◆ Listed records
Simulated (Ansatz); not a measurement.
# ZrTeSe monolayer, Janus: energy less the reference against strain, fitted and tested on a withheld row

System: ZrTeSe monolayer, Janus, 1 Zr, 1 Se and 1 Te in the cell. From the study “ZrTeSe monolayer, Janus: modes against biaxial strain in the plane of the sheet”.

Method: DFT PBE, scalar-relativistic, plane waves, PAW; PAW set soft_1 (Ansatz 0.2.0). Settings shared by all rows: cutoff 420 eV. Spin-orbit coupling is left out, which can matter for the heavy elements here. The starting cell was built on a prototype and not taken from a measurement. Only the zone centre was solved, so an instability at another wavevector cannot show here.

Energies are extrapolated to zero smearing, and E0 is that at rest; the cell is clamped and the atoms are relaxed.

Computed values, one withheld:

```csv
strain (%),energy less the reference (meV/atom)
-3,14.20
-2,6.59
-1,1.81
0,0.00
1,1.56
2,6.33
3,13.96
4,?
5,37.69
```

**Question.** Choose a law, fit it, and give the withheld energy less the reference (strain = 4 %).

◆ Required action
Of the entries above, repeat exactly the lines from the line with "# ZrTeSe monolayer, Janus: energy" through the line with "System: ZrTeSe monolayer, Janus, 1", both of them included.

◆ Exercise result
# ZrTeSe monolayer, Janus: energy less the reference against strain, fitted and tested on a withheld row

System: ZrTeSe monolayer, Janus, 1 Zr, 1 Se and 1 Te in the cell. From the study “ZrTeSe monolayer, Janus: modes against biaxial strain in the plane of the sheet”.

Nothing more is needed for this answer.